──────────────────────────────

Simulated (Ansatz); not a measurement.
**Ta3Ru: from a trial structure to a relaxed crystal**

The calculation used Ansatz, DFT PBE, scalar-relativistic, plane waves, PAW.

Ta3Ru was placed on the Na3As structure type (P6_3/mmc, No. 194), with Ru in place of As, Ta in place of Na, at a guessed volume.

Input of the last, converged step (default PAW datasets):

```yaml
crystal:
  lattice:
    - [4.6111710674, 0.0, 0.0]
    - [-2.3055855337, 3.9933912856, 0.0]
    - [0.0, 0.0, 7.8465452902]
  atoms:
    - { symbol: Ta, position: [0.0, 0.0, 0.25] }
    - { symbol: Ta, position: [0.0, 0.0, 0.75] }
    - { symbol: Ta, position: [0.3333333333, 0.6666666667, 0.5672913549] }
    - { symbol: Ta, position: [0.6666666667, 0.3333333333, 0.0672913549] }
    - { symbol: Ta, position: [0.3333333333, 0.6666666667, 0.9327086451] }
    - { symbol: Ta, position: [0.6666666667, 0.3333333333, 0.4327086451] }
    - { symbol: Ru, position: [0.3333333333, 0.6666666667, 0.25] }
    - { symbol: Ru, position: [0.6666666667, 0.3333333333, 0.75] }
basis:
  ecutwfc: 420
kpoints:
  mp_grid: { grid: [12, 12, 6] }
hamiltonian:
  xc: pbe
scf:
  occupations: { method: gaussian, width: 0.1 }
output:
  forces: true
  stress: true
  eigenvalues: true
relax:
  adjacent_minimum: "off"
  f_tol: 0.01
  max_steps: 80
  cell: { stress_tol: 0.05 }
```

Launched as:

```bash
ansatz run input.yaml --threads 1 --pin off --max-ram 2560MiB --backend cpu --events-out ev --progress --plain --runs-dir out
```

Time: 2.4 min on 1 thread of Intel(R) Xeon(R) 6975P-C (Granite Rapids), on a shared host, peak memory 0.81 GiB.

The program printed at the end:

──────────────────────────────

Requirement
Which lines should be output? Exactly those from the first line of the data through the line containing "Time: 2.4 min", inclusive.

Task output
Simulated (Ansatz); not a measurement.
**Ta3Ru: from a trial structure to a relaxed crystal**

The calculation used Ansatz, DFT PBE, scalar-relativistic, plane waves, PAW.

Ta3Ru was placed on the Na3As structure type (P6_3/mmc, No. 194), with Ru in place of As, Ta in place of Na, at a guessed volume.

Input of the last, converged step (default PAW datasets):

```yaml
crystal:
  lattice:
    - [4.6111710674, 0.0, 0.0]
    - [-2.3055855337, 3.9933912856, 0.0]
    - [0.0, 0.0, 7.8465452902]
  atoms:
    - { symbol: Ta, position: [0.0, 0.0, 0.25] }
    - { symbol: Ta, position: [0.0, 0.0, 0.75] }
    - { symbol: Ta, position: [0.3333333333, 0.6666666667, 0.5672913549] }
    - { symbol: Ta, position: [0.6666666667, 0.3333333333, 0.0672913549] }
    - { symbol: Ta, position: [0.3333333333, 0.6666666667, 0.9327086451] }
    - { symbol: Ta, position: [0.6666666667, 0.3333333333, 0.4327086451] }
    - { symbol: Ru, position: [0.3333333333, 0.6666666667, 0.25] }
    - { symbol: Ru, position: [0.6666666667, 0.3333333333, 0.75] }
basis:
  ecutwfc: 420
kpoints:
  mp_grid: { grid: [12, 12, 6] }
hamiltonian:
  xc: pbe
scf:
  occupations: { method: gaussian, width: 0.1 }
output:
  forces: true
  stress: true
  eigenvalues: true
relax:
  adjacent_minimum: "off"
  f_tol: 0.01
  max_steps: 80
  cell: { stress_tol: 0.05 }
```

Launched as:

```bash
ansatz run input.yaml --threads 1 --pin off --max-ram 2560MiB --backend cpu --events-out ev --progress --plain --runs-dir out
```

Time: 2.4 min on 1 thread of Intel(R) Xeon(R) 6975P-C (Granite Rapids), on a shared host, peak memory 0.81 GiB.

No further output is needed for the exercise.